— Work item —
Can you restate the lines of the entries below, word for word, from the first one through the line that includes "Source: NASA polynomial"?

=== Section Start ===

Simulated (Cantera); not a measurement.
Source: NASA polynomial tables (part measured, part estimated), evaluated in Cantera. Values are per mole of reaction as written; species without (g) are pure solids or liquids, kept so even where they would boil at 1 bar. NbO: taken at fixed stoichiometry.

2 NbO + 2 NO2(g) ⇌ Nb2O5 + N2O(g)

=== Section End ===

— Your solution —
Simulated (Cantera); not a measurement.
Source: NASA polynomial tables (part measured, part estimated), evaluated in Cantera. Values are per mole of reaction as written; species without (g) are pure solids or liquids, kept so even where they would boil at 1 bar. NbO: taken at fixed stoichiometry.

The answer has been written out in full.